DATASET:
════════

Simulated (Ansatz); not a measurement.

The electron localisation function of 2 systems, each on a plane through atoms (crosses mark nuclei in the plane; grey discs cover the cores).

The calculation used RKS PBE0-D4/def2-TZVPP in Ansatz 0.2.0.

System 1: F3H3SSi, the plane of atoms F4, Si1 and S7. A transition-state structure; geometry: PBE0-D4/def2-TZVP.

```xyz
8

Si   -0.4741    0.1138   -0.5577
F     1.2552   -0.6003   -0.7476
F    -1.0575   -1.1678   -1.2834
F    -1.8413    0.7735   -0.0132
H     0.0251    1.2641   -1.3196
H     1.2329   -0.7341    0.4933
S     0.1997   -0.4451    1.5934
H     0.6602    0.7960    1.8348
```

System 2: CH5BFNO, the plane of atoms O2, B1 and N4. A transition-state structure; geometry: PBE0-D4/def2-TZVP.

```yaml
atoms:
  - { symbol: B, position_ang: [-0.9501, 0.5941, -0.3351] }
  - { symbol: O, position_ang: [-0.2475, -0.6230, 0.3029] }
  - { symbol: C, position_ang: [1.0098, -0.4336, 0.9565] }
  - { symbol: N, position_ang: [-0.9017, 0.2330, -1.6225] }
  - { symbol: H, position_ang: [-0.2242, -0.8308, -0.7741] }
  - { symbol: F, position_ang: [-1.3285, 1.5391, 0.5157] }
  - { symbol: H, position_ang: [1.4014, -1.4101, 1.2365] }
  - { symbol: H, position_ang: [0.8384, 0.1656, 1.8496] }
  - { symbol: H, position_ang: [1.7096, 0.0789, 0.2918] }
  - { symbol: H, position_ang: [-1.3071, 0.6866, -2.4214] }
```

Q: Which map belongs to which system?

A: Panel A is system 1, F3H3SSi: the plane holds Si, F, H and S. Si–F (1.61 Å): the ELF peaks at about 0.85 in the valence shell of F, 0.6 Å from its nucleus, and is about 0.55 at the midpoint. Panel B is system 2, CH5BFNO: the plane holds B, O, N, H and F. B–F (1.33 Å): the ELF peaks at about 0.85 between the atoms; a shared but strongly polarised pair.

════════

ASSIGNED TASK: Starting at the first line of the material above, reproduce each line exactly up to and including the line with "Q: Which map belongs to which system?".

EXERCISE OUTPUT:
Simulated (Ansatz); not a measurement.

The electron localisation function of 2 systems, each on a plane through atoms (crosses mark nuclei in the plane; grey discs cover the cores).

The calculation used RKS PBE0-D4/def2-TZVPP in Ansatz 0.2.0.

System 1: F3H3SSi, the plane of atoms F4, Si1 and S7. A transition-state structure; geometry: PBE0-D4/def2-TZVP.

```xyz
8

Si   -0.4741    0.1138   -0.5577
F     1.2552   -0.6003   -0.7476
F    -1.0575   -1.1678   -1.2834
F    -1.8413    0.7735   -0.0132
H     0.0251    1.2641   -1.3196
H     1.2329   -0.7341    0.4933
S     0.1997   -0.4451    1.5934
H     0.6602    0.7960    1.8348
```

System 2: CH5BFNO, the plane of atoms O2, B1 and N4. A transition-state structure; geometry: PBE0-D4/def2-TZVP.

```yaml
atoms:
  - { symbol: B, position_ang: [-0.9501, 0.5941, -0.3351] }
  - { symbol: O, position_ang: [-0.2475, -0.6230, 0.3029] }
  - { symbol: C, position_ang: [1.0098, -0.4336, 0.9565] }
  - { symbol: N, position_ang: [-0.9017, 0.2330, -1.6225] }
  - { symbol: H, position_ang: [-0.2242, -0.8308, -0.7741] }
  - { symbol: F, position_ang: [-1.3285, 1.5391, 0.5157] }
  - { symbol: H, position_ang: [1.4014, -1.4101, 1.2365] }
  - { symbol: H, position_ang: [0.8384, 0.1656, 1.8496] }
  - { symbol: H, position_ang: [1.7096, 0.0789, 0.2918] }
  - { symbol: H, position_ang: [-1.3071, 0.6866, -2.4214] }
```

Q: Which map belongs to which system?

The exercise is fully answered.